• _Work request_
In the material below, find the line that contains "mark near contacts.*" and the line that contains "Describe the spin distribution.", then write out exactly those two lines and everything between them.

• _Extracted records_
-*-*-
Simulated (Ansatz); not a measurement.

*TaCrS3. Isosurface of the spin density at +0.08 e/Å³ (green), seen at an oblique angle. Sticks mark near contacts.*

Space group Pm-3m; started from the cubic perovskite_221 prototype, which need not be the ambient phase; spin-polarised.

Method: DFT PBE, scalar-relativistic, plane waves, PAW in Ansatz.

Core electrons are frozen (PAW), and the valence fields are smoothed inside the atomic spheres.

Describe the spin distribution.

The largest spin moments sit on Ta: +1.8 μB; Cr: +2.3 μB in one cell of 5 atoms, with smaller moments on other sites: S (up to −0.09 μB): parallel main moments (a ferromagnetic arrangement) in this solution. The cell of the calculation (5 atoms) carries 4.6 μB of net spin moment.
-*-*-

• _Task response_
*TaCrS3. Isosurface of the spin density at +0.08 e/Å³ (green), seen at an oblique angle. Sticks mark near contacts.*

Space group Pm-3m; started from the cubic perovskite_221 prototype, which need not be the ambient phase; spin-polarised.

Method: DFT PBE, scalar-relativistic, plane waves, PAW in Ansatz.

Core electrons are frozen (PAW), and the valence fields are smoothed inside the atomic spheres.

Describe the spin distribution.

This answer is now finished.